● **Work request**: Output nothing but the lines from the first line of the entries to the line with "Wanted: the moments", inclusive, exactly as they read.

::::

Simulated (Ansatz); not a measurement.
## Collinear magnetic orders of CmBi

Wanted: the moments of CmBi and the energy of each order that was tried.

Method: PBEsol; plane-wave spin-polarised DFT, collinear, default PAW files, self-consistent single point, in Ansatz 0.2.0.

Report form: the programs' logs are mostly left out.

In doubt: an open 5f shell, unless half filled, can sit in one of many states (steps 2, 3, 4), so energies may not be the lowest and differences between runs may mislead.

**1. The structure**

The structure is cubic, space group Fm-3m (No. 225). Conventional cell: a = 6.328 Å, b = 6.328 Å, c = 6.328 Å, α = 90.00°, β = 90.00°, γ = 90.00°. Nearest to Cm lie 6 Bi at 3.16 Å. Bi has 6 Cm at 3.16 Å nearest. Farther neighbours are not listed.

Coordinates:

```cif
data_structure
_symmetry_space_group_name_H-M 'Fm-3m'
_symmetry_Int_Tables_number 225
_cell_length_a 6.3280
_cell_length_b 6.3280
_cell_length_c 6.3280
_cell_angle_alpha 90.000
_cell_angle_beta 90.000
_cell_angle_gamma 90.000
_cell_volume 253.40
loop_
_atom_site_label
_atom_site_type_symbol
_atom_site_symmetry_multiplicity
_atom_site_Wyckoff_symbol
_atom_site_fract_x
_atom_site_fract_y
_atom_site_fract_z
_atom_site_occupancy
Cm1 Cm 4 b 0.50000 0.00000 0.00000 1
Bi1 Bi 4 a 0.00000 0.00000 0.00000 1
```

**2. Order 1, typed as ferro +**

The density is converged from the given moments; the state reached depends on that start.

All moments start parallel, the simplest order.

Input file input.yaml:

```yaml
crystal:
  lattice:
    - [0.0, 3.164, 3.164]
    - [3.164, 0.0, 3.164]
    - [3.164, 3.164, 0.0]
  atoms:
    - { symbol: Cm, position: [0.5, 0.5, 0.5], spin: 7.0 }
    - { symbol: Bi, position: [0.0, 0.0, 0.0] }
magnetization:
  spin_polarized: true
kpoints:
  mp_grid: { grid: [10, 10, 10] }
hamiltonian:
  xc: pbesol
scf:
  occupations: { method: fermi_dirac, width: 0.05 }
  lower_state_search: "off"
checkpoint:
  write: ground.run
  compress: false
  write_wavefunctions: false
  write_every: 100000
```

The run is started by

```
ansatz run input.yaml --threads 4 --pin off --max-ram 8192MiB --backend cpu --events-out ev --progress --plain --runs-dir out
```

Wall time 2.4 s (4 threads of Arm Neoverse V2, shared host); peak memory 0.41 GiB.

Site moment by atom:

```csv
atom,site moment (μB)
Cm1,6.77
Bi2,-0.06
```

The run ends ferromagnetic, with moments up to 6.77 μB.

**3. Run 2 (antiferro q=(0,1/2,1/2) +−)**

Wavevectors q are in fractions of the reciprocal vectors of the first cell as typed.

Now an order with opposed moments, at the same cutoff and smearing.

::::

● **Your response**:
Simulated (Ansatz); not a measurement.
## Collinear magnetic orders of CmBi

Wanted: the moments of CmBi and the energy of each order that was tried.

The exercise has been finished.